Action item: Below is a set of records; print all of them exactly as written.

Extracted material:
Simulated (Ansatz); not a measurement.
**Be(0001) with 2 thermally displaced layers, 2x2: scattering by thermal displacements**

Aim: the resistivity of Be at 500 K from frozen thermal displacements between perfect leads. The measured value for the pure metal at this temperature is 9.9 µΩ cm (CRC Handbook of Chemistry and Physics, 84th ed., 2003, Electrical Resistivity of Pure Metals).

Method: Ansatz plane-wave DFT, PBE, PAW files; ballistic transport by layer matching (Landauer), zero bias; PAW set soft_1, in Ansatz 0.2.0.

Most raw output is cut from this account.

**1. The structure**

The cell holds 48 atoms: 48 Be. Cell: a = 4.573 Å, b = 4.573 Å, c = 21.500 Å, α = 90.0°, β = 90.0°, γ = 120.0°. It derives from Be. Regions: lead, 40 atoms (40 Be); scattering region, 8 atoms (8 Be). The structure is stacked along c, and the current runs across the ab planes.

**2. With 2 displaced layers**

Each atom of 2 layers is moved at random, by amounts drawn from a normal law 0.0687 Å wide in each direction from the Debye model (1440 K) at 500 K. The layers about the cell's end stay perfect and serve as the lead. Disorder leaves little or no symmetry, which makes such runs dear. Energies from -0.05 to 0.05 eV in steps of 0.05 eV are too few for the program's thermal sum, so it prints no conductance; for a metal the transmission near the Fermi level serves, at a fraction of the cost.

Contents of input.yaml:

Task answer:
Simulated (Ansatz); not a measurement.
**Be(0001) with 2 thermally displaced layers, 2x2: scattering by thermal displacements**

Aim: the resistivity of Be at 500 K from frozen thermal displacements between perfect leads. The measured value for the pure metal at this temperature is 9.9 µΩ cm (CRC Handbook of Chemistry and Physics, 84th ed., 2003, Electrical Resistivity of Pure Metals).

Method: Ansatz plane-wave DFT, PBE, PAW files; ballistic transport by layer matching (Landauer), zero bias; PAW set soft_1, in Ansatz 0.2.0.

Most raw output is cut from this account.

**1. The structure**

The cell holds 48 atoms: 48 Be. Cell: a = 4.573 Å, b = 4.573 Å, c = 21.500 Å, α = 90.0°, β = 90.0°, γ = 120.0°. It derives from Be. Regions: lead, 40 atoms (40 Be); scattering region, 8 atoms (8 Be). The structure is stacked along c, and the current runs across the ab planes.

**2. With 2 displaced layers**

Each atom of 2 layers is moved at random, by amounts drawn from a normal law 0.0687 Å wide in each direction from the Debye model (1440 K) at 500 K. The layers about the cell's end stay perfect and serve as the lead. Disorder leaves little or no symmetry, which makes such runs dear. Energies from -0.05 to 0.05 eV in steps of 0.05 eV are too few for the program's thermal sum, so it prints no conductance; for a metal the transmission near the Fermi level serves, at a fraction of the cost.

Contents of input.yaml:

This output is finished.